***** Dataset excerpts *****

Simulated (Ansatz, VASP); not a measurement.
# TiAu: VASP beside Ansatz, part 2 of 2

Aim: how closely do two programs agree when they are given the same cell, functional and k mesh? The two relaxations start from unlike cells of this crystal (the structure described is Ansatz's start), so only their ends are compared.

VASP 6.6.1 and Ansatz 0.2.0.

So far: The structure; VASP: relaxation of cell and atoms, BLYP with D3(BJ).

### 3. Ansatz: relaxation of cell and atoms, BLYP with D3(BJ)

*****

**Requirement**
Return all the lines above exactly as given.

**Expected answer**
Simulated (Ansatz, VASP); not a measurement.
# TiAu: VASP beside Ansatz, part 2 of 2

Aim: how closely do two programs agree when they are given the same cell, functional and k mesh? The two relaxations start from unlike cells of this crystal (the structure described is Ansatz's start), so only their ends are compared.

VASP 6.6.1 and Ansatz 0.2.0.

So far: The structure; VASP: relaxation of cell and atoms, BLYP with D3(BJ).

### 3. Ansatz: relaxation of cell and atoms, BLYP with D3(BJ)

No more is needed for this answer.